Requirement: Only the lines from the first line of the records through the line containing "Q: How long" belong in the answer. Copy them exactly.

Data records:
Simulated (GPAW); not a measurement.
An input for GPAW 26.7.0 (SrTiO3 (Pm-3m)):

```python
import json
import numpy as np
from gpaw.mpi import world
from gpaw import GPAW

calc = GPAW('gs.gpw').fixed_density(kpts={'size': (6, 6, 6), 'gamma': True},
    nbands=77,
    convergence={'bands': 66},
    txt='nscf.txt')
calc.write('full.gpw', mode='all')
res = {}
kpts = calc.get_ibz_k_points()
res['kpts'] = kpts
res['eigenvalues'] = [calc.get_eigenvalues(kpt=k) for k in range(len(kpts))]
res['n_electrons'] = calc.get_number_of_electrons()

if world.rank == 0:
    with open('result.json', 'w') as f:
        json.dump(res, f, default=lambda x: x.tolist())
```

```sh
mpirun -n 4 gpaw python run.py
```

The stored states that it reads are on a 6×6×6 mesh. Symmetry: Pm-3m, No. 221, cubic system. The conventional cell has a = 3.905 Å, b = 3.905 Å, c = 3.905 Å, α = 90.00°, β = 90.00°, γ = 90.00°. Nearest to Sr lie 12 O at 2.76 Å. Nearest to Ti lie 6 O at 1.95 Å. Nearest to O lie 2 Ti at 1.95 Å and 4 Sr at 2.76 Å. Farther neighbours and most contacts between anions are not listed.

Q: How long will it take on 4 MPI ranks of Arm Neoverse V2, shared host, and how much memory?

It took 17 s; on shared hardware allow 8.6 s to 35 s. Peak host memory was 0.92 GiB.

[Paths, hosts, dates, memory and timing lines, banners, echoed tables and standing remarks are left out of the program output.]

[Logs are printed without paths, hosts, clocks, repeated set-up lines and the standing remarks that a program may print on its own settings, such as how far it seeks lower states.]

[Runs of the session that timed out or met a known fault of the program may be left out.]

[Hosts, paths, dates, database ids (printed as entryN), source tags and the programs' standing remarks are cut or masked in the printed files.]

Exercise result:
Simulated (GPAW); not a measurement.
An input for GPAW 26.7.0 (SrTiO3 (Pm-3m)):

```python
import json
import numpy as np
from gpaw.mpi import world
from gpaw import GPAW

calc = GPAW('gs.gpw').fixed_density(kpts={'size': (6, 6, 6), 'gamma': True},
    nbands=77,
    convergence={'bands': 66},
    txt='nscf.txt')
calc.write('full.gpw', mode='all')
res = {}
kpts = calc.get_ibz_k_points()
res['kpts'] = kpts
res['eigenvalues'] = [calc.get_eigenvalues(kpt=k) for k in range(len(kpts))]
res['n_electrons'] = calc.get_number_of_electrons()

if world.rank == 0:
    with open('result.json', 'w') as f:
        json.dump(res, f, default=lambda x: x.tolist())
```

```sh
mpirun -n 4 gpaw python run.py
```

The stored states that it reads are on a 6×6×6 mesh. Symmetry: Pm-3m, No. 221, cubic system. The conventional cell has a = 3.905 Å, b = 3.905 Å, c = 3.905 Å, α = 90.00°, β = 90.00°, γ = 90.00°. Nearest to Sr lie 12 O at 2.76 Å. Nearest to Ti lie 6 O at 1.95 Å. Nearest to O lie 2 Ti at 1.95 Å and 4 Sr at 2.76 Å. Farther neighbours and most contacts between anions are not listed.

Q: How long will it take on 4 MPI ranks of Arm Neoverse V2, shared host, and how much memory?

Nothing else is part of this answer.